WORK ORDER: To complete the exercise, write out all the data exactly.

PROVIDED DATA:
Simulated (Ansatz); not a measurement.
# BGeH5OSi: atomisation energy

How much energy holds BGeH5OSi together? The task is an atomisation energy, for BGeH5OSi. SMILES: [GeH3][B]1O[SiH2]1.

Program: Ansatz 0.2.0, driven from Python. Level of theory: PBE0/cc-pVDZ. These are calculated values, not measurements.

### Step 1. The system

TASK RESULT:
Simulated (Ansatz); not a measurement.
# BGeH5OSi: atomisation energy

How much energy holds BGeH5OSi together? The task is an atomisation energy, for BGeH5OSi. SMILES: [GeH3][B]1O[SiH2]1.

Program: Ansatz 0.2.0, driven from Python. Level of theory: PBE0/cc-pVDZ. These are calculated values, not measurements.

### Step 1. The system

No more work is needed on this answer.